==== Information ====
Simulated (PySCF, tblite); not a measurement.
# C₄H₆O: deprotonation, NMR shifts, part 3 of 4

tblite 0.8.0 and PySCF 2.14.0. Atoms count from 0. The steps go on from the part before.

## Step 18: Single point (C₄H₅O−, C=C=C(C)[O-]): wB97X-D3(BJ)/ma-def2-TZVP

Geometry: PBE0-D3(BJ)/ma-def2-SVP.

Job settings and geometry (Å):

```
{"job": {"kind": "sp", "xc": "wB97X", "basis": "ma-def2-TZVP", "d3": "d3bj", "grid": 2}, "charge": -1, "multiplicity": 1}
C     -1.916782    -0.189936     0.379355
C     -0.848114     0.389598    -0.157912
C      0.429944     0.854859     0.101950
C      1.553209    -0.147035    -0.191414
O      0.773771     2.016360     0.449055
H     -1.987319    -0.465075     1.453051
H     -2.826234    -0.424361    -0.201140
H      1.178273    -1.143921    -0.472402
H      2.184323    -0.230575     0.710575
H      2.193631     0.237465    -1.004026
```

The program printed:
====

[Activity]: Write every line of the entries again, word for word.

[Exercise response]:
Simulated (PySCF, tblite); not a measurement.
# C₄H₆O: deprotonation, NMR shifts, part 3 of 4

tblite 0.8.0 and PySCF 2.14.0. Atoms count from 0. The steps go on from the part before.

## Step 18: Single point (C₄H₅O−, C=C=C(C)[O-]): wB97X-D3(BJ)/ma-def2-TZVP

Geometry: PBE0-D3(BJ)/ma-def2-SVP.

Job settings and geometry (Å):

```
{"job": {"kind": "sp", "xc": "wB97X", "basis": "ma-def2-TZVP", "d3": "d3bj", "grid": 2}, "charge": -1, "multiplicity": 1}
C     -1.916782    -0.189936     0.379355
C     -0.848114     0.389598    -0.157912
C      0.429944     0.854859     0.101950
C      1.553209    -0.147035    -0.191414
O      0.773771     2.016360     0.449055
H     -1.987319    -0.465075     1.453051
H     -2.826234    -0.424361    -0.201140
H      1.178273    -1.143921    -0.472402
H      2.184323    -0.230575     0.710575
H      2.193631     0.237465    -1.004026
```

The program printed:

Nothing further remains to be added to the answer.